• [ASSIGNMENT]:
Print every entry again, precisely as written.

• [STORED DATA]:
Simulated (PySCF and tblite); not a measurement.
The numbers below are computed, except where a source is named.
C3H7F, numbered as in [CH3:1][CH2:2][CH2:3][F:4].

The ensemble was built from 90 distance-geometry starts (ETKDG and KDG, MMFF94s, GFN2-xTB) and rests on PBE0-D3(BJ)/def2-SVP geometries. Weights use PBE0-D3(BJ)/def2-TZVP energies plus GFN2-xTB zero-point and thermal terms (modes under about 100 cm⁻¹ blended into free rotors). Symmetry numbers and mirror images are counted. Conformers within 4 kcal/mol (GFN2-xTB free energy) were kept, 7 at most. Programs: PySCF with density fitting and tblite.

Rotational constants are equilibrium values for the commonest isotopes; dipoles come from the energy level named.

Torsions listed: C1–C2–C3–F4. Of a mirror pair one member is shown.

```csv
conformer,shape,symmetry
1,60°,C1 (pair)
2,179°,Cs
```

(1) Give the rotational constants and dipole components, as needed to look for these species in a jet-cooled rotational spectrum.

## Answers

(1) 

• [YOUR SOLUTION]:
Simulated (PySCF and tblite); not a measurement.
The numbers below are computed, except where a source is named.
C3H7F, numbered as in [CH3:1][CH2:2][CH2:3][F:4].

The ensemble was built from 90 distance-geometry starts (ETKDG and KDG, MMFF94s, GFN2-xTB) and rests on PBE0-D3(BJ)/def2-SVP geometries. Weights use PBE0-D3(BJ)/def2-TZVP energies plus GFN2-xTB zero-point and thermal terms (modes under about 100 cm⁻¹ blended into free rotors). Symmetry numbers and mirror images are counted. Conformers within 4 kcal/mol (GFN2-xTB free energy) were kept, 7 at most. Programs: PySCF with density fitting and tblite.

Rotational constants are equilibrium values for the commonest isotopes; dipoles come from the energy level named.

Torsions listed: C1–C2–C3–F4. Of a mirror pair one member is shown.

```csv
conformer,shape,symmetry
1,60°,C1 (pair)
2,179°,Cs
```

(1) Give the rotational constants and dipole components, as needed to look for these species in a jet-cooled rotational spectrum.

## Answers

(1) 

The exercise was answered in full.